Requirement
Word for word, please restate the lines from the beginning of the data through the line in which "12.75 | -1.44 |" appears.

Provided data
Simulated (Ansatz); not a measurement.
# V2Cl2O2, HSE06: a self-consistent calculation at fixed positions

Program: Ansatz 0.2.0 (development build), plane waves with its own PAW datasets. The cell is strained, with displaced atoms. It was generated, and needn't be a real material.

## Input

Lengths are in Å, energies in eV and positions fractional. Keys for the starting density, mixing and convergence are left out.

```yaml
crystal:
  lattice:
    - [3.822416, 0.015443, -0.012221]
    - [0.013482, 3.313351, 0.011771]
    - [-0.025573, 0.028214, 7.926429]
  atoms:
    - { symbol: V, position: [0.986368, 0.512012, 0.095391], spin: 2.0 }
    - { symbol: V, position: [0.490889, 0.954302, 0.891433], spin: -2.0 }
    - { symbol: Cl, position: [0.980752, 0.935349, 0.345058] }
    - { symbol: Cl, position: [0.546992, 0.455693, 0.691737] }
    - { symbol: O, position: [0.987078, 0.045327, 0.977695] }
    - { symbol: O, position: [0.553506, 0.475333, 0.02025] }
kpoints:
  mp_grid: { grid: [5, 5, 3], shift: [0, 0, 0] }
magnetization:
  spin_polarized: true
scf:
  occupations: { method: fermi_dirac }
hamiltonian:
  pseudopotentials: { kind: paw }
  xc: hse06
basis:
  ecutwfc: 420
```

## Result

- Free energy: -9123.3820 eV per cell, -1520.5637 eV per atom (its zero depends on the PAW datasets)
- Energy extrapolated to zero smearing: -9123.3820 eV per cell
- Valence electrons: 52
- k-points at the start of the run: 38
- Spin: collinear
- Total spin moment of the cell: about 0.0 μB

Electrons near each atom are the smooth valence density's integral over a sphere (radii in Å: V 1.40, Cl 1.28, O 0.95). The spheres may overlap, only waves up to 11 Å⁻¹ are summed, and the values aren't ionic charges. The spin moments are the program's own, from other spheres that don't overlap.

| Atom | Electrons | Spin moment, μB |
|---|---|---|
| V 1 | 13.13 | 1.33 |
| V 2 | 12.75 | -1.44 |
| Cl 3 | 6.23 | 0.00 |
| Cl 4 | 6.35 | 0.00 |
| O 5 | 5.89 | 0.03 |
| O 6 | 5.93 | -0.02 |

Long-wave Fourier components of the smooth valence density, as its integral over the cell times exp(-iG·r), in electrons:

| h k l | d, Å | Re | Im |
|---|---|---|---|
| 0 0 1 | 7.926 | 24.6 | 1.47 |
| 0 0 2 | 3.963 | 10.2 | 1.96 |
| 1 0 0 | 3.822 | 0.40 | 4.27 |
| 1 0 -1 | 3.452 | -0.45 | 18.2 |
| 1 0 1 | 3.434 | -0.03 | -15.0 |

Response box
Simulated (Ansatz); not a measurement.
# V2Cl2O2, HSE06: a self-consistent calculation at fixed positions

Program: Ansatz 0.2.0 (development build), plane waves with its own PAW datasets. The cell is strained, with displaced atoms. It was generated, and needn't be a real material.

## Input

Lengths are in Å, energies in eV and positions fractional. Keys for the starting density, mixing and convergence are left out.

```yaml
crystal:
  lattice:
    - [3.822416, 0.015443, -0.012221]
    - [0.013482, 3.313351, 0.011771]
    - [-0.025573, 0.028214, 7.926429]
  atoms:
    - { symbol: V, position: [0.986368, 0.512012, 0.095391], spin: 2.0 }
    - { symbol: V, position: [0.490889, 0.954302, 0.891433], spin: -2.0 }
    - { symbol: Cl, position: [0.980752, 0.935349, 0.345058] }
    - { symbol: Cl, position: [0.546992, 0.455693, 0.691737] }
    - { symbol: O, position: [0.987078, 0.045327, 0.977695] }
    - { symbol: O, position: [0.553506, 0.475333, 0.02025] }
kpoints:
  mp_grid: { grid: [5, 5, 3], shift: [0, 0, 0] }
magnetization:
  spin_polarized: true
scf:
  occupations: { method: fermi_dirac }
hamiltonian:
  pseudopotentials: { kind: paw }
  xc: hse06
basis:
  ecutwfc: 420
```

## Result

- Free energy: -9123.3820 eV per cell, -1520.5637 eV per atom (its zero depends on the PAW datasets)
- Energy extrapolated to zero smearing: -9123.3820 eV per cell
- Valence electrons: 52
- k-points at the start of the run: 38
- Spin: collinear
- Total spin moment of the cell: about 0.0 μB

Electrons near each atom are the smooth valence density's integral over a sphere (radii in Å: V 1.40, Cl 1.28, O 0.95). The spheres may overlap, only waves up to 11 Å⁻¹ are summed, and the values aren't ionic charges. The spin moments are the program's own, from other spheres that don't overlap.

| Atom | Electrons | Spin moment, μB |
|---|---|---|
| V 1 | 13.13 | 1.33 |
| V 2 | 12.75 | -1.44 |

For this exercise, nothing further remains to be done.